Work task: A verbatim reproduction of the lines below, from the line containing "Method: PBE (plane" through the line containing "Question: Put the", both ends included, is the whole required output.

Input data:
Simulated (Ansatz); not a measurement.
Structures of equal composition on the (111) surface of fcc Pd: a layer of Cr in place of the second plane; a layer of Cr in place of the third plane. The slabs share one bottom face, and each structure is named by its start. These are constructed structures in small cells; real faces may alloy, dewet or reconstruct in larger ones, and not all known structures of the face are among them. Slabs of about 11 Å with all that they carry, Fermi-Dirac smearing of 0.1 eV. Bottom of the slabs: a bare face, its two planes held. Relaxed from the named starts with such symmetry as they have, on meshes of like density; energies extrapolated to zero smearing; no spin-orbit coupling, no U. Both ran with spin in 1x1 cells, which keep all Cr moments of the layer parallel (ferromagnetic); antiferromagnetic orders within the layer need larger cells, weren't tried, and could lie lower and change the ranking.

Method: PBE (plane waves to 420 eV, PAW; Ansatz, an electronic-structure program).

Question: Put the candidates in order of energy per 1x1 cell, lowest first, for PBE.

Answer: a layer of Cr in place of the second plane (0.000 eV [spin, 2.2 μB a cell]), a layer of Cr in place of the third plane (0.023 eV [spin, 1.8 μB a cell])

Solution:
Method: PBE (plane waves to 420 eV, PAW; Ansatz, an electronic-structure program).

Question: Put the candidates in order of energy per 1x1 cell, lowest first, for PBE.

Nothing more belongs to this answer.